Top of EXTRACTED RECORDS

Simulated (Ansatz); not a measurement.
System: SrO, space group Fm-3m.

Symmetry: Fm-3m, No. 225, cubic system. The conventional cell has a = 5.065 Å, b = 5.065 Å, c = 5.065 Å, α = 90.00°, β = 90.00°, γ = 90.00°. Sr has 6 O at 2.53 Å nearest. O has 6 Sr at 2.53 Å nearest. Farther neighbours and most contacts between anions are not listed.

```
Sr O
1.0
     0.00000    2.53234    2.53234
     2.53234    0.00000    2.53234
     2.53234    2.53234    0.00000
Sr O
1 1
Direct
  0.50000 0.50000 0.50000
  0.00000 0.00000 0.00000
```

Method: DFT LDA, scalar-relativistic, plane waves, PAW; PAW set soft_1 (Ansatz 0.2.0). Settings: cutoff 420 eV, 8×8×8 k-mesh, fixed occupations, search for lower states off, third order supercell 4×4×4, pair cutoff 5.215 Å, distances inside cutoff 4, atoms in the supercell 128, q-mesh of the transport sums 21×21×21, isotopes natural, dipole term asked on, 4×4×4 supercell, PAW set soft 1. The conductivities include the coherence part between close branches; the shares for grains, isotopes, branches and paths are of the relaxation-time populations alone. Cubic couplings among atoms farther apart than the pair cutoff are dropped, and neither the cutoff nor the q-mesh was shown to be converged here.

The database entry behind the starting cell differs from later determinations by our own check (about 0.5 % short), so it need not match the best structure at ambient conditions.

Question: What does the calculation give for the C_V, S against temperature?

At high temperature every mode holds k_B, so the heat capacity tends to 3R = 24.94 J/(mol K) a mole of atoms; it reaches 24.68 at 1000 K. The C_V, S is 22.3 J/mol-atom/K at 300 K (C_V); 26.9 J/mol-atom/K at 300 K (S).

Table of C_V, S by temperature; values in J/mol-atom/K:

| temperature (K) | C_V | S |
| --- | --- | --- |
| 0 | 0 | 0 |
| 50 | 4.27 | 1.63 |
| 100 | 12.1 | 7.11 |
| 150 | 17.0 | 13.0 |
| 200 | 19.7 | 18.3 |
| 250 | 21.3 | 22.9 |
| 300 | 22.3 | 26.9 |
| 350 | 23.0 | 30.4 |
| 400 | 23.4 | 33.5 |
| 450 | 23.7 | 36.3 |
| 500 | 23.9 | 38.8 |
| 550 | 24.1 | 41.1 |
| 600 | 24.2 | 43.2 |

Bottom of EXTRACTED RECORDS

▸ WORK TASK: In restating the data, begin at its first line, reproduce each line word for word, and conclude with the line that contains "Table of C_V, S".

▸ WRITTEN ANSWER:
Simulated (Ansatz); not a measurement.
System: SrO, space group Fm-3m.

Symmetry: Fm-3m, No. 225, cubic system. The conventional cell has a = 5.065 Å, b = 5.065 Å, c = 5.065 Å, α = 90.00°, β = 90.00°, γ = 90.00°. Sr has 6 O at 2.53 Å nearest. O has 6 Sr at 2.53 Å nearest. Farther neighbours and most contacts between anions are not listed.

```
Sr O
1.0
     0.00000    2.53234    2.53234
     2.53234    0.00000    2.53234
     2.53234    2.53234    0.00000
Sr O
1 1
Direct
  0.50000 0.50000 0.50000
  0.00000 0.00000 0.00000
```

Method: DFT LDA, scalar-relativistic, plane waves, PAW; PAW set soft_1 (Ansatz 0.2.0). Settings: cutoff 420 eV, 8×8×8 k-mesh, fixed occupations, search for lower states off, third order supercell 4×4×4, pair cutoff 5.215 Å, distances inside cutoff 4, atoms in the supercell 128, q-mesh of the transport sums 21×21×21, isotopes natural, dipole term asked on, 4×4×4 supercell, PAW set soft 1. The conductivities include the coherence part between close branches; the shares for grains, isotopes, branches and paths are of the relaxation-time populations alone. Cubic couplings among atoms farther apart than the pair cutoff are dropped, and neither the cutoff nor the q-mesh was shown to be converged here.

The database entry behind the starting cell differs from later determinations by our own check (about 0.5 % short), so it need not match the best structure at ambient conditions.

Question: What does the calculation give for the C_V, S against temperature?

At high temperature every mode holds k_B, so the heat capacity tends to 3R = 24.94 J/(mol K) a mole of atoms; it reaches 24.68 at 1000 K. The C_V, S is 22.3 J/mol-atom/K at 300 K (C_V); 26.9 J/mol-atom/K at 300 K (S).

Table of C_V, S by temperature; values in J/mol-atom/K:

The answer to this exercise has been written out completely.